Activity
The full set of lines below has to be written out again exactly.

+++ Information supplied +++

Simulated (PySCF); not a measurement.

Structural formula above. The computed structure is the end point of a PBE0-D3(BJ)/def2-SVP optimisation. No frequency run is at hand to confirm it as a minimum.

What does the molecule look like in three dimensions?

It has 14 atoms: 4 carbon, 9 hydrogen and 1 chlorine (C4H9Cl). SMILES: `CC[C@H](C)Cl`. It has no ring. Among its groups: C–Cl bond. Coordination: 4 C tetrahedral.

+++

Answer box
Simulated (PySCF); not a measurement.

Structural formula above. The computed structure is the end point of a PBE0-D3(BJ)/def2-SVP optimisation. No frequency run is at hand to confirm it as a minimum.

What does the molecule look like in three dimensions?

It has 14 atoms: 4 carbon, 9 hydrogen and 1 chlorine (C4H9Cl). SMILES: `CC[C@H](C)Cl`. It has no ring. Among its groups: C–Cl bond. Coordination: 4 C tetrahedral.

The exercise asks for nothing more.